-- Opening Marker --

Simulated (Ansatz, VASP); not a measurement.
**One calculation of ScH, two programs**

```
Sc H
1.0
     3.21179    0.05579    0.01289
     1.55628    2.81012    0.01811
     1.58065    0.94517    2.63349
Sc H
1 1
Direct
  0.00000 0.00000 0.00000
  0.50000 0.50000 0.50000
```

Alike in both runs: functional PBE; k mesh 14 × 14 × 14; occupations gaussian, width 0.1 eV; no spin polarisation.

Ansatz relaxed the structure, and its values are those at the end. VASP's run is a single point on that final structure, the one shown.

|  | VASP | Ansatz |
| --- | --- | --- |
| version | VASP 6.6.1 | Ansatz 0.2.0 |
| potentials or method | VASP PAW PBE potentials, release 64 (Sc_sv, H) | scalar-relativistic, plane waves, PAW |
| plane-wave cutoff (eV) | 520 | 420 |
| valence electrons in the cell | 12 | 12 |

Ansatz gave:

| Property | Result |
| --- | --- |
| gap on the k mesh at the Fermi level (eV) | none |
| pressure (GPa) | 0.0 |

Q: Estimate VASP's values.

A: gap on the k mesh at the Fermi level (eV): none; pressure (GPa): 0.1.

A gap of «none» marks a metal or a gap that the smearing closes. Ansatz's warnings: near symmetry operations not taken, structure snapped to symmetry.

-- Closing Marker --

# Exercise
Up to and including the line with "waves, PAW |", print every line of the material above, starting from its first line, exactly.

# Your response
Simulated (Ansatz, VASP); not a measurement.
**One calculation of ScH, two programs**

```
Sc H
1.0
     3.21179    0.05579    0.01289
     1.55628    2.81012    0.01811
     1.58065    0.94517    2.63349
Sc H
1 1
Direct
  0.00000 0.00000 0.00000
  0.50000 0.50000 0.50000
```

Alike in both runs: functional PBE; k mesh 14 × 14 × 14; occupations gaussian, width 0.1 eV; no spin polarisation.

Ansatz relaxed the structure, and its values are those at the end. VASP's run is a single point on that final structure, the one shown.

|  | VASP | Ansatz |
| --- | --- | --- |
| version | VASP 6.6.1 | Ansatz 0.2.0 |
| potentials or method | VASP PAW PBE potentials, release 64 (Sc_sv, H) | scalar-relativistic, plane waves, PAW |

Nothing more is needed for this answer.